• [Information given]
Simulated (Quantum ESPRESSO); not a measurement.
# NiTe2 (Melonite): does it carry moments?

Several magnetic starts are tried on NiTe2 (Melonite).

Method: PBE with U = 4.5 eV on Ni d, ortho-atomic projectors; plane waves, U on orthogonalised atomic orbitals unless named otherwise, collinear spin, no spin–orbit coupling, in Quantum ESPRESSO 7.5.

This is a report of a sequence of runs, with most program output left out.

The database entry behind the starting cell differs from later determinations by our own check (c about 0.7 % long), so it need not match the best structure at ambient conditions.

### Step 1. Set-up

• [Work request] Extract each line of the listing above, copying it word for word.

• [Exercise response]
Simulated (Quantum ESPRESSO); not a measurement.
# NiTe2 (Melonite): does it carry moments?

Several magnetic starts are tried on NiTe2 (Melonite).

Method: PBE with U = 4.5 eV on Ni d, ortho-atomic projectors; plane waves, U on orthogonalised atomic orbitals unless named otherwise, collinear spin, no spin–orbit coupling, in Quantum ESPRESSO 7.5.

This is a report of a sequence of runs, with most program output left out.

The database entry behind the starting cell differs from later determinations by our own check (c about 0.7 % long), so it need not match the best structure at ambient conditions.

### Step 1. Set-up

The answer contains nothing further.